[WORK ORDER] Start to finish, return the listing exactly as written.

[PROVIDED DATA]
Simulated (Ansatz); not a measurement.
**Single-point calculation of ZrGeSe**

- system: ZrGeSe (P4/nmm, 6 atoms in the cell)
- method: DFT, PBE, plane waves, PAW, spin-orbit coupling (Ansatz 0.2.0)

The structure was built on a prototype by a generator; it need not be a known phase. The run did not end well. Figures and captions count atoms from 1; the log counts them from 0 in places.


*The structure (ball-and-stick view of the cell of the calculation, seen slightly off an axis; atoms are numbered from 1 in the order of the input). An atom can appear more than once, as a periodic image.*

[ANSWER BOX]
Simulated (Ansatz); not a measurement.
**Single-point calculation of ZrGeSe**

- system: ZrGeSe (P4/nmm, 6 atoms in the cell)
- method: DFT, PBE, plane waves, PAW, spin-orbit coupling (Ansatz 0.2.0)

The structure was built on a prototype by a generator; it need not be a known phase. The run did not end well. Figures and captions count atoms from 1; the log counts them from 0 in places.


*The structure (ball-and-stick view of the cell of the calculation, seen slightly off an axis; atoms are numbered from 1 in the order of the input). An atom can appear more than once, as a periodic image.*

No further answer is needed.